### [Required action]
Would you write out, word for word, each line of the records below from the top through the one holding "# Lu2B4Co6, r2SCAN: a"?

--

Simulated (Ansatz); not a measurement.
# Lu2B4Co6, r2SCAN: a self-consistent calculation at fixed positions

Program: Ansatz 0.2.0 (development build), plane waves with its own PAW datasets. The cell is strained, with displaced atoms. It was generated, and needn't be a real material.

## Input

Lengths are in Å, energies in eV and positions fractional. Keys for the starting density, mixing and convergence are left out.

--

### [Solution]
Simulated (Ansatz); not a measurement.
# Lu2B4Co6, r2SCAN: a self-consistent calculation at fixed positions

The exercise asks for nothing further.